START Extracted material

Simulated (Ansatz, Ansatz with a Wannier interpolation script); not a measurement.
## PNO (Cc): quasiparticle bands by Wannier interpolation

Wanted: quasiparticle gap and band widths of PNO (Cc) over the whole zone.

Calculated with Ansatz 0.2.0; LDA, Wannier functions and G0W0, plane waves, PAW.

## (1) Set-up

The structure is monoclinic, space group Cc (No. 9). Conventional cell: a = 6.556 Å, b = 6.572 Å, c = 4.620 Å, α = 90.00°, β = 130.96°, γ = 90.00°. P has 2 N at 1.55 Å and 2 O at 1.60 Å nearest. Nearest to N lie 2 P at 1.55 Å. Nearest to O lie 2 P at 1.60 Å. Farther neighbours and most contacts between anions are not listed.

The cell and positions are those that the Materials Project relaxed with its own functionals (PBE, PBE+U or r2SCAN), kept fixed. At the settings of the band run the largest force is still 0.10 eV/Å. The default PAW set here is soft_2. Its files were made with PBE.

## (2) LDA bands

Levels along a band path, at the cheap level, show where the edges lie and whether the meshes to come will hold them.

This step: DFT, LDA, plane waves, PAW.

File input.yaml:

END Extracted material

| Assignment |
Reproduce only the lines above spanning from the line containing "## (2) LDA bands" through the line containing "This step: DFT, LDA, plane waves, PAW.", word for word.

| Answer area |
## (2) LDA bands

Levels along a band path, at the cheap level, show where the edges lie and whether the meshes to come will hold them.

This step: DFT, LDA, plane waves, PAW.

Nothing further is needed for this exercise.